** Entries shown **
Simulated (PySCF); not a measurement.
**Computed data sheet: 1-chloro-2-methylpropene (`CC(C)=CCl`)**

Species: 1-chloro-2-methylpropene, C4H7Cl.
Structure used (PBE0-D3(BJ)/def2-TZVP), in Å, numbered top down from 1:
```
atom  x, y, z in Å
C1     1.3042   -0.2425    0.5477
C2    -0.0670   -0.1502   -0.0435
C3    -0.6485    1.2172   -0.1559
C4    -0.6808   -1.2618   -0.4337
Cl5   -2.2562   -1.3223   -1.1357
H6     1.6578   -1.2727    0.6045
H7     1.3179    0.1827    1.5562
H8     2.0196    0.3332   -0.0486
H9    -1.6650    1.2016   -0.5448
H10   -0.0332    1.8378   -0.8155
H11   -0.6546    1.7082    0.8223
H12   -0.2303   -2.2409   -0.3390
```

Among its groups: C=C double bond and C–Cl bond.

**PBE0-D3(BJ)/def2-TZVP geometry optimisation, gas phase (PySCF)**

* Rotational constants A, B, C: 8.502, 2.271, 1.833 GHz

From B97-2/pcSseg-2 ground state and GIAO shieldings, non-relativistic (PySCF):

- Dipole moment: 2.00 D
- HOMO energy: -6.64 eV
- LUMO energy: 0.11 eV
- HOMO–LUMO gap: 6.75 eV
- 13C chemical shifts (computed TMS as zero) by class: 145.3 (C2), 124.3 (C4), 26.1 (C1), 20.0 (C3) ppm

** Work request **
Your answer should repeat every entry exactly.

** Reply **
Simulated (PySCF); not a measurement.
**Computed data sheet: 1-chloro-2-methylpropene (`CC(C)=CCl`)**

Species: 1-chloro-2-methylpropene, C4H7Cl.
Structure used (PBE0-D3(BJ)/def2-TZVP), in Å, numbered top down from 1:
```
atom  x, y, z in Å
C1     1.3042   -0.2425    0.5477
C2    -0.0670   -0.1502   -0.0435
C3    -0.6485    1.2172   -0.1559
C4    -0.6808   -1.2618   -0.4337
Cl5   -2.2562   -1.3223   -1.1357
H6     1.6578   -1.2727    0.6045
H7     1.3179    0.1827    1.5562
H8     2.0196    0.3332   -0.0486
H9    -1.6650    1.2016   -0.5448
H10   -0.0332    1.8378   -0.8155
H11   -0.6546    1.7082    0.8223
H12   -0.2303   -2.2409   -0.3390
```

Among its groups: C=C double bond and C–Cl bond.

**PBE0-D3(BJ)/def2-TZVP geometry optimisation, gas phase (PySCF)**

* Rotational constants A, B, C: 8.502, 2.271, 1.833 GHz

From B97-2/pcSseg-2 ground state and GIAO shieldings, non-relativistic (PySCF):

- Dipole moment: 2.00 D
- HOMO energy: -6.64 eV
- LUMO energy: 0.11 eV
- HOMO–LUMO gap: 6.75 eV
- 13C chemical shifts (computed TMS as zero) by class: 145.3 (C2), 124.3 (C4), 26.1 (C1), 20.0 (C3) ppm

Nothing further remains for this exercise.